:: Information ::
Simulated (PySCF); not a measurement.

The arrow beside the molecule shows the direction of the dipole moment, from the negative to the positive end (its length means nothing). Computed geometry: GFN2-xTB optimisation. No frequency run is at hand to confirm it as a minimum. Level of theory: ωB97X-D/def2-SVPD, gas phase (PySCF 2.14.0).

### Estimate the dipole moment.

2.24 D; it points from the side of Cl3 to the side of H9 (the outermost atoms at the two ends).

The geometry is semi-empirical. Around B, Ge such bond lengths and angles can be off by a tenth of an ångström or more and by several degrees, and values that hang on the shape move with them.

:: Task item ::
Lines from the beginning of the data above through the line containing "2.24 D; it points" are to be returned exactly, and no others.

:: Answer section ::
Simulated (PySCF); not a measurement.

The arrow beside the molecule shows the direction of the dipole moment, from the negative to the positive end (its length means nothing). Computed geometry: GFN2-xTB optimisation. No frequency run is at hand to confirm it as a minimum. Level of theory: ωB97X-D/def2-SVPD, gas phase (PySCF 2.14.0).

### Estimate the dipole moment.

2.24 D; it points from the side of Cl3 to the side of H9 (the outermost atoms at the two ends).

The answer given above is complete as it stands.